> Work request: Set out the listing word for word. End with the line that contains "# C4Si4La2, r2SCAN: a".

━━━ Data for analysis ━━━
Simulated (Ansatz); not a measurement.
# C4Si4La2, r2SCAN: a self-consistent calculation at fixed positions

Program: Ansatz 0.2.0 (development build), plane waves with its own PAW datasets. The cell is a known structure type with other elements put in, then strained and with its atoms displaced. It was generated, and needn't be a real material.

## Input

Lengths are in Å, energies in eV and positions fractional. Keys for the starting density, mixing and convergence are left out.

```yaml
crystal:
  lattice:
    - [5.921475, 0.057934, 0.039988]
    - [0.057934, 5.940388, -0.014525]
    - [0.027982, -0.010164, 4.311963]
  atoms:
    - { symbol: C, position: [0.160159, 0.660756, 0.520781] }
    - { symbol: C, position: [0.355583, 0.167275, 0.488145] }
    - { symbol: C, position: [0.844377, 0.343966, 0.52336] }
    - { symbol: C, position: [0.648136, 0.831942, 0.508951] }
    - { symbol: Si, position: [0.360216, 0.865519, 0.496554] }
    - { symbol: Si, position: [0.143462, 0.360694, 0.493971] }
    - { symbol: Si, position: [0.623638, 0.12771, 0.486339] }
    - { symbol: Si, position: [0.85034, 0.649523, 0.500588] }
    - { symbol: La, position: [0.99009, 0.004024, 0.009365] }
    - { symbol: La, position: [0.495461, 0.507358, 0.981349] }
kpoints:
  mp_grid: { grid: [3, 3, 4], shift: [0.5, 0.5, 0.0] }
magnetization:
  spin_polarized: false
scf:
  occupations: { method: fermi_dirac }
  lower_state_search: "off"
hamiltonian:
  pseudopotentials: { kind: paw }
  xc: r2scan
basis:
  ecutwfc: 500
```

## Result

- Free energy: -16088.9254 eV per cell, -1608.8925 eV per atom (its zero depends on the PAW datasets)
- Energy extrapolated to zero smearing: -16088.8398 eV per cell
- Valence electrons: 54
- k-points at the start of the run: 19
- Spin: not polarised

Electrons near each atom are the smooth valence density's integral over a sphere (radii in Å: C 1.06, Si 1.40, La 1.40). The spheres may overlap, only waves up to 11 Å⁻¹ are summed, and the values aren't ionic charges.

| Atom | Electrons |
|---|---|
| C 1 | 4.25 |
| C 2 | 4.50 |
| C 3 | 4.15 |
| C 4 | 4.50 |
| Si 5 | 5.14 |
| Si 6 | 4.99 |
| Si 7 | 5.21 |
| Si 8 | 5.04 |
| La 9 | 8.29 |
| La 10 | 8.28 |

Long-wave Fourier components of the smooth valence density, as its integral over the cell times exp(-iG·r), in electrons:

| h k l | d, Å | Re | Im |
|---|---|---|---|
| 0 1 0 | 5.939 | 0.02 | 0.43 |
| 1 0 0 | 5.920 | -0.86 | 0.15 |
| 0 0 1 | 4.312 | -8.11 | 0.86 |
━━━

> Solution:
Simulated (Ansatz); not a measurement.
# C4Si4La2, r2SCAN: a self-consistent calculation at fixed positions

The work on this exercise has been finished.